• BRIEF:
Copy exactly, please, the lines of the data from its start through the line containing "The input as".

• DATA FOR ANALYSIS:
※
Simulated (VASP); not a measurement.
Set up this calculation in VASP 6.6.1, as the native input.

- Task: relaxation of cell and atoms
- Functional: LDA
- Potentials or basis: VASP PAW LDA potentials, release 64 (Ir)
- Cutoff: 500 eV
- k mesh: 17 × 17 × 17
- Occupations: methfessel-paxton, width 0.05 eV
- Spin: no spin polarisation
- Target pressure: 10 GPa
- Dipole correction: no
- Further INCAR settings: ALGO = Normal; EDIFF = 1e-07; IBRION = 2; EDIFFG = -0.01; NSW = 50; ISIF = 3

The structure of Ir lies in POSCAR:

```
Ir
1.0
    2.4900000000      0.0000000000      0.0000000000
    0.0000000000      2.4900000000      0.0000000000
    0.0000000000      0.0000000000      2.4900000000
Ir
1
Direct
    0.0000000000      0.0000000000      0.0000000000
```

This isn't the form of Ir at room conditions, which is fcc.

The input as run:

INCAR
※

• TASK RESULT:
Simulated (VASP); not a measurement.
Set up this calculation in VASP 6.6.1, as the native input.

- Task: relaxation of cell and atoms
- Functional: LDA
- Potentials or basis: VASP PAW LDA potentials, release 64 (Ir)
- Cutoff: 500 eV
- k mesh: 17 × 17 × 17
- Occupations: methfessel-paxton, width 0.05 eV
- Spin: no spin polarisation
- Target pressure: 10 GPa
- Dipole correction: no
- Further INCAR settings: ALGO = Normal; EDIFF = 1e-07; IBRION = 2; EDIFFG = -0.01; NSW = 50; ISIF = 3

The structure of Ir lies in POSCAR:

```
Ir
1.0
    2.4900000000      0.0000000000      0.0000000000
    0.0000000000      2.4900000000      0.0000000000
    0.0000000000      0.0000000000      2.4900000000
Ir
1
Direct
    0.0000000000      0.0000000000      0.0000000000
```

This isn't the form of Ir at room conditions, which is fcc.

The input as run:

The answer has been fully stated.